## Work item
Retype every entry precisely and keep each line whole.

+---+
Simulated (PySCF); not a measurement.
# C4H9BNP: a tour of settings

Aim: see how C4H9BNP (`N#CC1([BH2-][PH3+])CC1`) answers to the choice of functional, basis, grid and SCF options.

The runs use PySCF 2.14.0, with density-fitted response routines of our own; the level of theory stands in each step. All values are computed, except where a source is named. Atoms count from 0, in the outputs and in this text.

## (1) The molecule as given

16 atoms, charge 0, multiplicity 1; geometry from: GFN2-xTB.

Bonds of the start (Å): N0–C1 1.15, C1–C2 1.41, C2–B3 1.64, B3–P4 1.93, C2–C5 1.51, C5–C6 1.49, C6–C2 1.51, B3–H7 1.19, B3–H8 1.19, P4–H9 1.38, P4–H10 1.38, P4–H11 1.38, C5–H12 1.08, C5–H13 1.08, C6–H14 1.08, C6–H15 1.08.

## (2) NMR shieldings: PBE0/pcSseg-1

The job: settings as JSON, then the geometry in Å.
+---+

## Problem solution
Simulated (PySCF); not a measurement.
# C4H9BNP: a tour of settings

Aim: see how C4H9BNP (`N#CC1([BH2-][PH3+])CC1`) answers to the choice of functional, basis, grid and SCF options.

The runs use PySCF 2.14.0, with density-fitted response routines of our own; the level of theory stands in each step. All values are computed, except where a source is named. Atoms count from 0, in the outputs and in this text.

## (1) The molecule as given

16 atoms, charge 0, multiplicity 1; geometry from: GFN2-xTB.

Bonds of the start (Å): N0–C1 1.15, C1–C2 1.41, C2–B3 1.64, B3–P4 1.93, C2–C5 1.51, C5–C6 1.49, C6–C2 1.51, B3–H7 1.19, B3–H8 1.19, P4–H9 1.38, P4–H10 1.38, P4–H11 1.38, C5–H12 1.08, C5–H13 1.08, C6–H14 1.08, C6–H15 1.08.

## (2) NMR shieldings: PBE0/pcSseg-1

The job: settings as JSON, then the geometry in Å.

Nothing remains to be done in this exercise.